DATASET EXCERPTS ::
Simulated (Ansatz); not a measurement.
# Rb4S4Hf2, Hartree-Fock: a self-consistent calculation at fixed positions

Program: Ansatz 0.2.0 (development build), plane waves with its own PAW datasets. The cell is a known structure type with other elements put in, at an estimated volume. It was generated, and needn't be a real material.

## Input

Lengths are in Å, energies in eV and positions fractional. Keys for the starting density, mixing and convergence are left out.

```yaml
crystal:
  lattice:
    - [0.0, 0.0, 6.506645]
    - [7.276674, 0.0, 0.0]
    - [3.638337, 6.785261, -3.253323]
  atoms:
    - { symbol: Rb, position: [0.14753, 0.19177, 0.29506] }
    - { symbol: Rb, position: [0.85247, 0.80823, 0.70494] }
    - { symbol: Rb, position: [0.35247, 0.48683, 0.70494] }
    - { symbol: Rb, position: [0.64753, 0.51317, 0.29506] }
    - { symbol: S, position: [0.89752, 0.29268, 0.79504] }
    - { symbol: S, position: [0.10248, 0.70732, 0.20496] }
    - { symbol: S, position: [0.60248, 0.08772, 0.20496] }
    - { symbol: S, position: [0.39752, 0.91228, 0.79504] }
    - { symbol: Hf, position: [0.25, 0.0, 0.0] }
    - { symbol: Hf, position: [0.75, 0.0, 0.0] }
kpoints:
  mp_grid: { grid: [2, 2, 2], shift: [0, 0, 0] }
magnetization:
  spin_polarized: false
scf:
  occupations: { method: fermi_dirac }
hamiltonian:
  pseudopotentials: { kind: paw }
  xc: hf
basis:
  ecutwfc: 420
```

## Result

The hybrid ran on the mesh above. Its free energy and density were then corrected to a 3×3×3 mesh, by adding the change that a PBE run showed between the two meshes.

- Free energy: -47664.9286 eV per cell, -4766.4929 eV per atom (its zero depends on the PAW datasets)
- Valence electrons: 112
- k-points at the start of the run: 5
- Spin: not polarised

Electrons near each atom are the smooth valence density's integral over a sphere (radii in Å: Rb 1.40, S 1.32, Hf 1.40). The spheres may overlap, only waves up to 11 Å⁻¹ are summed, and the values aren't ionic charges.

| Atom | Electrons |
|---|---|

WORK TASK :: Quote the listing above, but only from the line that shows "The hybrid ran" through the line that shows "Atom | Electrons |".

EXPECTED ANSWER ::
The hybrid ran on the mesh above. Its free energy and density were then corrected to a 3×3×3 mesh, by adding the change that a PBE run showed between the two meshes.

- Free energy: -47664.9286 eV per cell, -4766.4929 eV per atom (its zero depends on the PAW datasets)
- Valence electrons: 112
- k-points at the start of the run: 5
- Spin: not polarised

Electrons near each atom are the smooth valence density's integral over a sphere (radii in Å: Rb 1.40, S 1.32, Hf 1.40). The spheres may overlap, only waves up to 11 Å⁻¹ are summed, and the values aren't ionic charges.

| Atom | Electrons |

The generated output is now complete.